-- INFORMATION SHOWN --
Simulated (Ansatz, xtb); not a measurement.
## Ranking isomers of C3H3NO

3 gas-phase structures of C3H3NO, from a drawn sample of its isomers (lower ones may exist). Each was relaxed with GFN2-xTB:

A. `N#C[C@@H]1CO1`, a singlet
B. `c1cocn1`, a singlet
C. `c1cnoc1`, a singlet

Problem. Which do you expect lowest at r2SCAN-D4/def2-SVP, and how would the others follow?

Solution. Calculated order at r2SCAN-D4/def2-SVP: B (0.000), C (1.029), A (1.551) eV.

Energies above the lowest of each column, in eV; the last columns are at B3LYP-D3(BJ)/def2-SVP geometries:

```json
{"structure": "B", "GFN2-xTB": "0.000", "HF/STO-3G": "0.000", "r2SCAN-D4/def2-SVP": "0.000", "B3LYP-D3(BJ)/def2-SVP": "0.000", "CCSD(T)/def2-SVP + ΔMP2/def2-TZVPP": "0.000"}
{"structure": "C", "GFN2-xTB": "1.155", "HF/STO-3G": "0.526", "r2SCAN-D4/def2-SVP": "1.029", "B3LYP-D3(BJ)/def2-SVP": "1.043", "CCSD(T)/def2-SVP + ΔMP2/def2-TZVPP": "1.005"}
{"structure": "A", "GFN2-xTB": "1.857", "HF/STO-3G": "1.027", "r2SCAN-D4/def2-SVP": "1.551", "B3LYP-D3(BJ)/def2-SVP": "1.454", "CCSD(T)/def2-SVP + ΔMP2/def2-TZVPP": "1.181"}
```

-- EXERCISE --
Repeat the data. Keep every word the same.

-- YOUR SOLUTION --
Simulated (Ansatz, xtb); not a measurement.
## Ranking isomers of C3H3NO

3 gas-phase structures of C3H3NO, from a drawn sample of its isomers (lower ones may exist). Each was relaxed with GFN2-xTB:

A. `N#C[C@@H]1CO1`, a singlet
B. `c1cocn1`, a singlet
C. `c1cnoc1`, a singlet

Problem. Which do you expect lowest at r2SCAN-D4/def2-SVP, and how would the others follow?

Solution. Calculated order at r2SCAN-D4/def2-SVP: B (0.000), C (1.029), A (1.551) eV.

Energies above the lowest of each column, in eV; the last columns are at B3LYP-D3(BJ)/def2-SVP geometries:

```json
{"structure": "B", "GFN2-xTB": "0.000", "HF/STO-3G": "0.000", "r2SCAN-D4/def2-SVP": "0.000", "B3LYP-D3(BJ)/def2-SVP": "0.000", "CCSD(T)/def2-SVP + ΔMP2/def2-TZVPP": "0.000"}
{"structure": "C", "GFN2-xTB": "1.155", "HF/STO-3G": "0.526", "r2SCAN-D4/def2-SVP": "1.029", "B3LYP-D3(BJ)/def2-SVP": "1.043", "CCSD(T)/def2-SVP + ΔMP2/def2-TZVPP": "1.005"}
{"structure": "A", "GFN2-xTB": "1.857", "HF/STO-3G": "1.027", "r2SCAN-D4/def2-SVP": "1.551", "B3LYP-D3(BJ)/def2-SVP": "1.454", "CCSD(T)/def2-SVP + ΔMP2/def2-TZVPP": "1.181"}
```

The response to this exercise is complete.